▶ _Required action_: What is needed is an exact copy of every line in the listing.

====

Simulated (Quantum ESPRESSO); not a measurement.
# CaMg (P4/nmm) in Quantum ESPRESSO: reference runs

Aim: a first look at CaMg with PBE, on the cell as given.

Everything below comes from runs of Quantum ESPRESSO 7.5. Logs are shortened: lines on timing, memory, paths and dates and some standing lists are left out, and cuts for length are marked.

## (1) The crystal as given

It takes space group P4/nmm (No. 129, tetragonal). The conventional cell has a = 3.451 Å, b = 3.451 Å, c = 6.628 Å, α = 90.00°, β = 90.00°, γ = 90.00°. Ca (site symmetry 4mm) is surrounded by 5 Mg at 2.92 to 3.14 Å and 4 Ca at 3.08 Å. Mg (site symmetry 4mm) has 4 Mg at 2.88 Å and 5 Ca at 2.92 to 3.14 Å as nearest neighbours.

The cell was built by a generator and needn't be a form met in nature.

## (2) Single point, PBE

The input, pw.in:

====

▶ _Your response_:
Simulated (Quantum ESPRESSO); not a measurement.
# CaMg (P4/nmm) in Quantum ESPRESSO: reference runs

Aim: a first look at CaMg with PBE, on the cell as given.

Everything below comes from runs of Quantum ESPRESSO 7.5. Logs are shortened: lines on timing, memory, paths and dates and some standing lists are left out, and cuts for length are marked.

## (1) The crystal as given

It takes space group P4/nmm (No. 129, tetragonal). The conventional cell has a = 3.451 Å, b = 3.451 Å, c = 6.628 Å, α = 90.00°, β = 90.00°, γ = 90.00°. Ca (site symmetry 4mm) is surrounded by 5 Mg at 2.92 to 3.14 Å and 4 Ca at 3.08 Å. Mg (site symmetry 4mm) has 4 Mg at 2.88 Å and 5 Ca at 2.92 to 3.14 Å as nearest neighbours.

The cell was built by a generator and needn't be a form met in nature.

## (2) Single point, PBE

The input, pw.in:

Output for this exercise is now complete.